- **ACTIVITY**
Each line below should be set down again unchanged.

__________

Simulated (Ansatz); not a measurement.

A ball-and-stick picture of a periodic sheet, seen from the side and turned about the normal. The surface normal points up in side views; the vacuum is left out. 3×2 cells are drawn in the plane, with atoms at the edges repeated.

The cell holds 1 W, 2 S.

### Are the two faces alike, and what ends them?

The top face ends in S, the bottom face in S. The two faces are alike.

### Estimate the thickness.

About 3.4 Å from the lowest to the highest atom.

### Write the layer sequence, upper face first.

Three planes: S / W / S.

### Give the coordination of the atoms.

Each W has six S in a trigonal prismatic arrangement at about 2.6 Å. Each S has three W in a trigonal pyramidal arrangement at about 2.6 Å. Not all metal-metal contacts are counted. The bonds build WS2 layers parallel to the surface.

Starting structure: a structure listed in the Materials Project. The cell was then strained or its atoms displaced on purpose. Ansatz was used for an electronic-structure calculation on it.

__________

- **WRITTEN RESPONSE**
Simulated (Ansatz); not a measurement.

A ball-and-stick picture of a periodic sheet, seen from the side and turned about the normal. The surface normal points up in side views; the vacuum is left out. 3×2 cells are drawn in the plane, with atoms at the edges repeated.

The cell holds 1 W, 2 S.

### Are the two faces alike, and what ends them?

The top face ends in S, the bottom face in S. The two faces are alike.

### Estimate the thickness.

About 3.4 Å from the lowest to the highest atom.

### Write the layer sequence, upper face first.

Three planes: S / W / S.

### Give the coordination of the atoms.

Each W has six S in a trigonal prismatic arrangement at about 2.6 Å. Each S has three W in a trigonal pyramidal arrangement at about 2.6 Å. Not all metal-metal contacts are counted. The bonds build WS2 layers parallel to the surface.

Starting structure: a structure listed in the Materials Project. The cell was then strained or its atoms displaced on purpose. Ansatz was used for an electronic-structure calculation on it.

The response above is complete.